Could you write out the listing below again, exactly?

» INFORMATION PROVIDED:
↓↓↓
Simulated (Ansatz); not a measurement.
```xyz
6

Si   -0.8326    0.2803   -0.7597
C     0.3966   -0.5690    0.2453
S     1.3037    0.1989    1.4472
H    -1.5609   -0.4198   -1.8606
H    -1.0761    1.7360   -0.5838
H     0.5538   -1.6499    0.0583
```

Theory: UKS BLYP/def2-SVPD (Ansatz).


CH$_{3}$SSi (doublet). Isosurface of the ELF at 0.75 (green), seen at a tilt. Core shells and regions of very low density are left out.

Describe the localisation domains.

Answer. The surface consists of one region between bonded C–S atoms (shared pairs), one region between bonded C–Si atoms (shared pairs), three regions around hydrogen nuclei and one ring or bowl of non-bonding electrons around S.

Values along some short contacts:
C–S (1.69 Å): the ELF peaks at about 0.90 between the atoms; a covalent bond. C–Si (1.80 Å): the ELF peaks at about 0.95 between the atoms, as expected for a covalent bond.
↑↑↑

» ANSWER AREA:
Simulated (Ansatz); not a measurement.
```xyz
6

Si   -0.8326    0.2803   -0.7597
C     0.3966   -0.5690    0.2453
S     1.3037    0.1989    1.4472
H    -1.5609   -0.4198   -1.8606
H    -1.0761    1.7360   -0.5838
H     0.5538   -1.6499    0.0583
```

Theory: UKS BLYP/def2-SVPD (Ansatz).


CH$_{3}$SSi (doublet). Isosurface of the ELF at 0.75 (green), seen at a tilt. Core shells and regions of very low density are left out.

Describe the localisation domains.

Answer. The surface consists of one region between bonded C–S atoms (shared pairs), one region between bonded C–Si atoms (shared pairs), three regions around hydrogen nuclei and one ring or bowl of non-bonding electrons around S.

Values along some short contacts:
C–S (1.69 Å): the ELF peaks at about 0.90 between the atoms; a covalent bond. C–Si (1.80 Å): the ELF peaks at about 0.95 between the atoms, as expected for a covalent bond.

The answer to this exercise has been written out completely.